**Task item**
If a line comes after the one containing "Level of this", leave it out; copy every line before it, and that line too, exactly as written, starting from the first line of the entries.

**Data provided**
★ ★ ★ ★ ★

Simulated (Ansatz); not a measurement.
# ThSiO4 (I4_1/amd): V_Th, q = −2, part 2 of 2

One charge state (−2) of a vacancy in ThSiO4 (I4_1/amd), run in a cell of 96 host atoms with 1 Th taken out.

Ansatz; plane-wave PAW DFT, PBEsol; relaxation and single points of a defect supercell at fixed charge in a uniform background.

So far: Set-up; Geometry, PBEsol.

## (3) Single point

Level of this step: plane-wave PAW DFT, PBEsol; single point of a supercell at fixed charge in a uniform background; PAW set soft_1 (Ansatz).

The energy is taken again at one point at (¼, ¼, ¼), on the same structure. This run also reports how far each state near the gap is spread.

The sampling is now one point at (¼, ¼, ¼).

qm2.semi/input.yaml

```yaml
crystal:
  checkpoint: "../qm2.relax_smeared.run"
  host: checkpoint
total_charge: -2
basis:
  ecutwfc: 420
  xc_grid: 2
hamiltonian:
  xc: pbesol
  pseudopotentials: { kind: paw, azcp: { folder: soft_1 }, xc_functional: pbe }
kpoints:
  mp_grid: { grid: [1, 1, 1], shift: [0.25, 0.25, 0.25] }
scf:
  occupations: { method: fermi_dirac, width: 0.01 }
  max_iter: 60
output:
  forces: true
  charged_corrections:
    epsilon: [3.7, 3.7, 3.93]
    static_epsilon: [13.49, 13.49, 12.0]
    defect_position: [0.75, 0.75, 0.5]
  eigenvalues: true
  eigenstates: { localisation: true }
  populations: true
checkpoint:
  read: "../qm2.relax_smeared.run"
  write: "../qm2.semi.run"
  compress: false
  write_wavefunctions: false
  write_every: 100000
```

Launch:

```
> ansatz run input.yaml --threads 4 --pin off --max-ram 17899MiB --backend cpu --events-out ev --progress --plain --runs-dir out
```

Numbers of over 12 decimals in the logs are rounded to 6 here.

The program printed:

★ ★ ★ ★ ★

**Result**
Simulated (Ansatz); not a measurement.
# ThSiO4 (I4_1/amd): V_Th, q = −2, part 2 of 2

One charge state (−2) of a vacancy in ThSiO4 (I4_1/amd), run in a cell of 96 host atoms with 1 Th taken out.

Ansatz; plane-wave PAW DFT, PBEsol; relaxation and single points of a defect supercell at fixed charge in a uniform background.

So far: Set-up; Geometry, PBEsol.

## (3) Single point

Level of this step: plane-wave PAW DFT, PBEsol; single point of a supercell at fixed charge in a uniform background; PAW set soft_1 (Ansatz).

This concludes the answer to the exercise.